-----

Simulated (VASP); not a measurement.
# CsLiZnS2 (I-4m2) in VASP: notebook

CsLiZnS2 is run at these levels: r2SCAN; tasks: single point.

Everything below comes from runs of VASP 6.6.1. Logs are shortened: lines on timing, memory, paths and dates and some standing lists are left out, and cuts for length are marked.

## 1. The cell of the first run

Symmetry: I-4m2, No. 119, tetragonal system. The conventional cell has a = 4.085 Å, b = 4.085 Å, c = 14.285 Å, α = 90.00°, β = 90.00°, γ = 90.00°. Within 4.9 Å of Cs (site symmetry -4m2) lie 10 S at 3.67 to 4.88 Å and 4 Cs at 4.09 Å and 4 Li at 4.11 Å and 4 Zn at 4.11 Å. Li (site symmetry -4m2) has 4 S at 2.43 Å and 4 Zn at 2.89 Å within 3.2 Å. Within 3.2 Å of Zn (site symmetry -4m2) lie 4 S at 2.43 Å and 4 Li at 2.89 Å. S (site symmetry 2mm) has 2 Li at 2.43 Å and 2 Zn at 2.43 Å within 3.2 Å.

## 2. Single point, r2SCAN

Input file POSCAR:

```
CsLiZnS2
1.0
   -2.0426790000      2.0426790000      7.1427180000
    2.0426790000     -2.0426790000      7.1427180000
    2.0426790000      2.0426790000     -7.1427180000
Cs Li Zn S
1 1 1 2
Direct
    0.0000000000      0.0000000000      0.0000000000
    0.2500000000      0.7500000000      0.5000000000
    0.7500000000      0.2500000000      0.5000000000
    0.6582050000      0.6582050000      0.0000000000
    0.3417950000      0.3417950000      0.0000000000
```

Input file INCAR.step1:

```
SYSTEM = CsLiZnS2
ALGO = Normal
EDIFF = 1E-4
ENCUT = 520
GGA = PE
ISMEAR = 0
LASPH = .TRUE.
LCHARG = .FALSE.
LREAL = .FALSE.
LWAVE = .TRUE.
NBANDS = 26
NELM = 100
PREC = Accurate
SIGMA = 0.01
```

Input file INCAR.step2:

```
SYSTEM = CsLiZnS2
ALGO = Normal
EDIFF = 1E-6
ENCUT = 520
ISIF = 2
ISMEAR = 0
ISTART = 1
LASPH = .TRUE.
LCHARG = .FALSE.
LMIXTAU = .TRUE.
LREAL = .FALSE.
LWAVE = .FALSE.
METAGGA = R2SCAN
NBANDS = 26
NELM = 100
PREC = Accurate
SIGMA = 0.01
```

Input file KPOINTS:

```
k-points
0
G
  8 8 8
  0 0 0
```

-----

_REQUIREMENT_. Of the entries listed above, reproduce only the lines starting at the line containing "Everything below comes" and ending at the line containing "## 1. The cell of the first run". Include both, exactly as they stand.

_TASK RESULT_.
Everything below comes from runs of VASP 6.6.1. Logs are shortened: lines on timing, memory, paths and dates and some standing lists are left out, and cuts for length are marked.

## 1. The cell of the first run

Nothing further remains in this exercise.